**Activity:**
Word for word, restate every line of the material.

-------
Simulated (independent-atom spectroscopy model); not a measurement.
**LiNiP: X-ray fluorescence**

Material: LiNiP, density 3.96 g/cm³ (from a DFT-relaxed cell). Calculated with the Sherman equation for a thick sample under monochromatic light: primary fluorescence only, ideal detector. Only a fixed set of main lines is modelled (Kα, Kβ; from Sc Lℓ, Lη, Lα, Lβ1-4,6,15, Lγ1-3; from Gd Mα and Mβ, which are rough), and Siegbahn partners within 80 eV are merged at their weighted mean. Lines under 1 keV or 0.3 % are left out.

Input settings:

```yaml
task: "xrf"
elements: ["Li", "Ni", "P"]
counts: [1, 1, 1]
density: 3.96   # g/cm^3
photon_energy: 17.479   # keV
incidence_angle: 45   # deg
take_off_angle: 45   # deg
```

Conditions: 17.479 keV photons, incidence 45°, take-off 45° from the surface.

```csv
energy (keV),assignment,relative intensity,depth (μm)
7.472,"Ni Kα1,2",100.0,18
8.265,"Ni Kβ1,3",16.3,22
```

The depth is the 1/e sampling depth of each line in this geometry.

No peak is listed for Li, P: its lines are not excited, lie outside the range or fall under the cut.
-------

**Result:**
Simulated (independent-atom spectroscopy model); not a measurement.
**LiNiP: X-ray fluorescence**

Material: LiNiP, density 3.96 g/cm³ (from a DFT-relaxed cell). Calculated with the Sherman equation for a thick sample under monochromatic light: primary fluorescence only, ideal detector. Only a fixed set of main lines is modelled (Kα, Kβ; from Sc Lℓ, Lη, Lα, Lβ1-4,6,15, Lγ1-3; from Gd Mα and Mβ, which are rough), and Siegbahn partners within 80 eV are merged at their weighted mean. Lines under 1 keV or 0.3 % are left out.

Input settings:

```yaml
task: "xrf"
elements: ["Li", "Ni", "P"]
counts: [1, 1, 1]
density: 3.96   # g/cm^3
photon_energy: 17.479   # keV
incidence_angle: 45   # deg
take_off_angle: 45   # deg
```

Conditions: 17.479 keV photons, incidence 45°, take-off 45° from the surface.

```csv
energy (keV),assignment,relative intensity,depth (μm)
7.472,"Ni Kα1,2",100.0,18
8.265,"Ni Kβ1,3",16.3,22
```

The depth is the 1/e sampling depth of each line in this geometry.

No peak is listed for Li, P: its lines are not excited, lie outside the range or fall under the cut.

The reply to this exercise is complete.